Action item -> Each line below should be quoted exactly, please.

Start of Block
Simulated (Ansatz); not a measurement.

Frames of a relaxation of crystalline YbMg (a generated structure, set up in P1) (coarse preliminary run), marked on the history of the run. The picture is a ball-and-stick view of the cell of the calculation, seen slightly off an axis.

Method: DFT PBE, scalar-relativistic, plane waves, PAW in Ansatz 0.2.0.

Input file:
End of Block

Worked solution ->
Simulated (Ansatz); not a measurement.

Frames of a relaxation of crystalline YbMg (a generated structure, set up in P1) (coarse preliminary run), marked on the history of the run. The picture is a ball-and-stick view of the cell of the calculation, seen slightly off an axis.

Method: DFT PBE, scalar-relativistic, plane waves, PAW in Ansatz 0.2.0.

Input file:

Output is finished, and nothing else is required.